Requirement
Within the data that follows, set down exactly the lines from the one containing "0.13161 | -0.00001 |" through the one containing "The slope, 0.474", both ends included.

___ Stored data ___

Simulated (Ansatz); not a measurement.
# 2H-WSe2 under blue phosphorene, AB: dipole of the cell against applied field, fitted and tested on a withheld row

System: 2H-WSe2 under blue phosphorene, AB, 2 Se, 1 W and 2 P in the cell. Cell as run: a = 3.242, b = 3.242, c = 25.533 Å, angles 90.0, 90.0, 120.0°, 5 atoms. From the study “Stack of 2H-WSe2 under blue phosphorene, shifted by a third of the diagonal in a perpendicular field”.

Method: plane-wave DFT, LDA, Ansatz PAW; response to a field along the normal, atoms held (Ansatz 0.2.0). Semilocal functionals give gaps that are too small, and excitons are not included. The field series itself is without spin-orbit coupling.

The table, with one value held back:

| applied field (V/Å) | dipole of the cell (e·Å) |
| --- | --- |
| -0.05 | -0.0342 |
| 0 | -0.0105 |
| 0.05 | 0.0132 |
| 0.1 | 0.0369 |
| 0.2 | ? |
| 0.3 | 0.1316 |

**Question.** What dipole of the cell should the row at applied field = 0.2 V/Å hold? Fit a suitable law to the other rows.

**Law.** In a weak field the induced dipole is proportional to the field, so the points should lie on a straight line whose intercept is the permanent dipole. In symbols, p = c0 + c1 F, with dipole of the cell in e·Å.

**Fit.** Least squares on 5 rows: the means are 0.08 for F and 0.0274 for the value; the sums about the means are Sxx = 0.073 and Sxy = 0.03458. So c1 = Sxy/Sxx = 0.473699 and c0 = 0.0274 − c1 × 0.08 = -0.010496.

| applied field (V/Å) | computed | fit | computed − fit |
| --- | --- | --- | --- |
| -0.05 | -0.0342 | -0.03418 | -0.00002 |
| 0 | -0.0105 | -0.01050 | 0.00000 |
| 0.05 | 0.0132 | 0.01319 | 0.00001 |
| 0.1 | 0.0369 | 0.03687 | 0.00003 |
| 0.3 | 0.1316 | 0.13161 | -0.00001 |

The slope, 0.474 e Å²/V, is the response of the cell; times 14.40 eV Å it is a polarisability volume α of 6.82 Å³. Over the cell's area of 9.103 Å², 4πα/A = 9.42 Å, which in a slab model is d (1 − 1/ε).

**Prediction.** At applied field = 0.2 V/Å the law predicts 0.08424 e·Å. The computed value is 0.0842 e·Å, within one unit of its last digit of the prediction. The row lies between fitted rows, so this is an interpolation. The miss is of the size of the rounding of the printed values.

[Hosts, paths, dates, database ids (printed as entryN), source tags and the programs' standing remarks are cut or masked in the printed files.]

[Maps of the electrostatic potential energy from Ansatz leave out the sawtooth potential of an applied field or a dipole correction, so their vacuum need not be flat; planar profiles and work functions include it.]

___

Task solution
| 0.3 | 0.1316 | 0.13161 | -0.00001 |

The slope, 0.474 e Å²/V, is the response of the cell; times 14.40 eV Å it is a polarisability volume α of 6.82 Å³. Over the cell's area of 9.103 Å², 4πα/A = 9.42 Å, which in a slab model is d (1 − 1/ε).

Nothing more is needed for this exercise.